[Data for review]
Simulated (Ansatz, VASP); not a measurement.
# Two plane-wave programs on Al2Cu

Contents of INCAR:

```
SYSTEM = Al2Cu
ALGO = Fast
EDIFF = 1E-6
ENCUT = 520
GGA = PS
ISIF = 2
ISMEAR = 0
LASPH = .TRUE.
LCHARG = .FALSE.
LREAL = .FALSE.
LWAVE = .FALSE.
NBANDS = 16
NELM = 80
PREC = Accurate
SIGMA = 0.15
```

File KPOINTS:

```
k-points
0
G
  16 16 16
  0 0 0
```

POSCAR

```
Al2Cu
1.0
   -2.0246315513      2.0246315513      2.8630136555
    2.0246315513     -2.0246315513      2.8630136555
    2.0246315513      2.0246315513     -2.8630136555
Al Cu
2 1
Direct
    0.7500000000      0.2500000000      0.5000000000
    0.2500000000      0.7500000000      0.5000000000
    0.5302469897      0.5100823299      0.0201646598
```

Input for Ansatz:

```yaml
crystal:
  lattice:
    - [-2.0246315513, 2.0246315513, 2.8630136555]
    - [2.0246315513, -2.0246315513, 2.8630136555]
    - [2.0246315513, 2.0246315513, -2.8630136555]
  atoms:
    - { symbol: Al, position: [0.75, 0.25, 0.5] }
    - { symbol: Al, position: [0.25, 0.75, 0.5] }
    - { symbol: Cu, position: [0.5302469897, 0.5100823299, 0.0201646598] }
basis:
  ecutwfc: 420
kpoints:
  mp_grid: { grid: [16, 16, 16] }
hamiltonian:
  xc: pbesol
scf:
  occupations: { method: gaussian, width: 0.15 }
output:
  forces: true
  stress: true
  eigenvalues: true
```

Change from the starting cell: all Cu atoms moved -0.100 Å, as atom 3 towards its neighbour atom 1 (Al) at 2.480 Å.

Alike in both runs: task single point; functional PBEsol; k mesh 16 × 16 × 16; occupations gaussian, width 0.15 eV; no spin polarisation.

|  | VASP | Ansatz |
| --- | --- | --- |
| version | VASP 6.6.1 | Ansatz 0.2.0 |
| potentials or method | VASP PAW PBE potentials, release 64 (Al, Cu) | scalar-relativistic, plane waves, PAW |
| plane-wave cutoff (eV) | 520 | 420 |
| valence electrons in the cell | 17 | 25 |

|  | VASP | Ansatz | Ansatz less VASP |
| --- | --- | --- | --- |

[Assigned task] Wherever the line holding "Alike in both" falls in the entries above, copy exactly from it through the line holding "less VASP |", inclusive, and add nothing.

[Answer area]
Alike in both runs: task single point; functional PBEsol; k mesh 16 × 16 × 16; occupations gaussian, width 0.15 eV; no spin polarisation.

|  | VASP | Ansatz |
| --- | --- | --- |
| version | VASP 6.6.1 | Ansatz 0.2.0 |
| potentials or method | VASP PAW PBE potentials, release 64 (Al, Cu) | scalar-relativistic, plane waves, PAW |
| plane-wave cutoff (eV) | 520 | 420 |
| valence electrons in the cell | 17 | 25 |

|  | VASP | Ansatz | Ansatz less VASP |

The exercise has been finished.